__WORK ITEM__
Please return, with no alterations, the lines below from the very first through the one that contains "### Question".

__DATA FOR REVIEW__
★ ★ ★ ★ ★

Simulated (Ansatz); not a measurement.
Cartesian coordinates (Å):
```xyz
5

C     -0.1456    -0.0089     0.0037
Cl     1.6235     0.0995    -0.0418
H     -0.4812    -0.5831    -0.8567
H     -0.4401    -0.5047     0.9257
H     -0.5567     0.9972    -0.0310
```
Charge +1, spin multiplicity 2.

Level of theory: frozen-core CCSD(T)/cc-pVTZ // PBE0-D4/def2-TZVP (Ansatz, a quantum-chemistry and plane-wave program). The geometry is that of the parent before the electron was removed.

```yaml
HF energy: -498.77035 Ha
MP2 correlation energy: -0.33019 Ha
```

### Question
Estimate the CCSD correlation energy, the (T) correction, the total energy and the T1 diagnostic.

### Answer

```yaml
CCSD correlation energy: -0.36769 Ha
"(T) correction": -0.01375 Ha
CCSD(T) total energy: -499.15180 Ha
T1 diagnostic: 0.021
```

★ ★ ★ ★ ★

__TASK SOLUTION__
Simulated (Ansatz); not a measurement.
Cartesian coordinates (Å):
```xyz
5

C     -0.1456    -0.0089     0.0037
Cl     1.6235     0.0995    -0.0418
H     -0.4812    -0.5831    -0.8567
H     -0.4401    -0.5047     0.9257
H     -0.5567     0.9972    -0.0310
```
Charge +1, spin multiplicity 2.

Level of theory: frozen-core CCSD(T)/cc-pVTZ // PBE0-D4/def2-TZVP (Ansatz, a quantum-chemistry and plane-wave program). The geometry is that of the parent before the electron was removed.

```yaml
HF energy: -498.77035 Ha
MP2 correlation energy: -0.33019 Ha
```

### Question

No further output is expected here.